(Beginning of PROVIDED DATA)

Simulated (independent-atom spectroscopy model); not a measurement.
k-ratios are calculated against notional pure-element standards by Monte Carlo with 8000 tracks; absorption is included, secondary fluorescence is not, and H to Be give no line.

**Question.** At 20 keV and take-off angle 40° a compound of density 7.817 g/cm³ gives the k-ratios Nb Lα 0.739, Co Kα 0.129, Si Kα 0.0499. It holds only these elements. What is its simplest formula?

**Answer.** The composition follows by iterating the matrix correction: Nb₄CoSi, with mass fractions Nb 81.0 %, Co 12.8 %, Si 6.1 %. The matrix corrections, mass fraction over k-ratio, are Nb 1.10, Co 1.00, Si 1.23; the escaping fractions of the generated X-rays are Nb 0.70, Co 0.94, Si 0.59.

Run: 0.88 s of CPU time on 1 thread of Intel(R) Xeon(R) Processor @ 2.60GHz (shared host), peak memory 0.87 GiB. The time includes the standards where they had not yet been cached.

(End of PROVIDED DATA)

What you retype should run from the first line of the entries above through the line containing "k-ratios are calculated", exactly and in full.

Simulated (independent-atom spectroscopy model); not a measurement.
k-ratios are calculated against notional pure-element standards by Monte Carlo with 8000 tracks; absorption is included, secondary fluorescence is not, and H to Be give no line.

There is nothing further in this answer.